◆ DATASET CONTENT
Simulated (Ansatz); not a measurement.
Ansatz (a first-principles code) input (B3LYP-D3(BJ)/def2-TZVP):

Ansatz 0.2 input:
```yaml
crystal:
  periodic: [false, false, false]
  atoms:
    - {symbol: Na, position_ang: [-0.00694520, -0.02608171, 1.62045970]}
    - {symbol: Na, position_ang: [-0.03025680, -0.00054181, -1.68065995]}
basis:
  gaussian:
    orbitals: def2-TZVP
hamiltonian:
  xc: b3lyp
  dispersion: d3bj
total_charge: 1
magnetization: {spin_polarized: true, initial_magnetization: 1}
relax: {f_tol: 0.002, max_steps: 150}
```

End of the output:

◆ EXERCISE
Transcription of the listing must be exact and complete.

◆ RESPONSE
Simulated (Ansatz); not a measurement.
Ansatz (a first-principles code) input (B3LYP-D3(BJ)/def2-TZVP):

Ansatz 0.2 input:
```yaml
crystal:
  periodic: [false, false, false]
  atoms:
    - {symbol: Na, position_ang: [-0.00694520, -0.02608171, 1.62045970]}
    - {symbol: Na, position_ang: [-0.03025680, -0.00054181, -1.68065995]}
basis:
  gaussian:
    orbitals: def2-TZVP
hamiltonian:
  xc: b3lyp
  dispersion: d3bj
total_charge: 1
magnetization: {spin_polarized: true, initial_magnetization: 1}
relax: {f_tol: 0.002, max_steps: 150}
```

End of the output:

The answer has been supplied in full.